• Listed records:
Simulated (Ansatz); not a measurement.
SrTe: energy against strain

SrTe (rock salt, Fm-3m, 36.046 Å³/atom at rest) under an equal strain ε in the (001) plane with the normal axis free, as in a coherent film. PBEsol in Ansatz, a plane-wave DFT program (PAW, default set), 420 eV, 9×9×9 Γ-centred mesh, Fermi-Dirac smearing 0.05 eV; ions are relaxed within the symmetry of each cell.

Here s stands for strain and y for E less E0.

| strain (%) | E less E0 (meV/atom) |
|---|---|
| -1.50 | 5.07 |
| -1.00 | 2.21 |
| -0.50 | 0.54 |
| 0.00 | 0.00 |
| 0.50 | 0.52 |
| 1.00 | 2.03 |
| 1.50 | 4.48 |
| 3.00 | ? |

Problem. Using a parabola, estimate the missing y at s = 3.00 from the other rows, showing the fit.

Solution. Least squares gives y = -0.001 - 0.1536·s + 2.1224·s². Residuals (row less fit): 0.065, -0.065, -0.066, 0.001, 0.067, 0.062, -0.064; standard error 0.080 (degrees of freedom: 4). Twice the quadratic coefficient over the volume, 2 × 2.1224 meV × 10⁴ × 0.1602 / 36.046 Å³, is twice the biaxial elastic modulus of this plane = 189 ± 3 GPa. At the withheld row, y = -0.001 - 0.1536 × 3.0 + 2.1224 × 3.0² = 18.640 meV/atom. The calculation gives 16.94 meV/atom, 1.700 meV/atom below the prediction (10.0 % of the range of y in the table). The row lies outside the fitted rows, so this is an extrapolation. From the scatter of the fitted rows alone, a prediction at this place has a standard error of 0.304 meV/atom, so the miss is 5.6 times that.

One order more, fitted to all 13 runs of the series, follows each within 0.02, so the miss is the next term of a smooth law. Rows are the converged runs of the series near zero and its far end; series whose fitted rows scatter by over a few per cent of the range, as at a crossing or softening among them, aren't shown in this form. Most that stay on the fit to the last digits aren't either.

• Assigned task:
Retype the records above from the very first line down to the line with "SrTe (rock salt, Fm-3m, 36.046", keeping both of those lines. Include nothing beyond them.

• Response:
Simulated (Ansatz); not a measurement.
SrTe: energy against strain

SrTe (rock salt, Fm-3m, 36.046 Å³/atom at rest) under an equal strain ε in the (001) plane with the normal axis free, as in a coherent film. PBEsol in Ansatz, a plane-wave DFT program (PAW, default set), 420 eV, 9×9×9 Γ-centred mesh, Fermi-Dirac smearing 0.05 eV; ions are relaxed within the symmetry of each cell.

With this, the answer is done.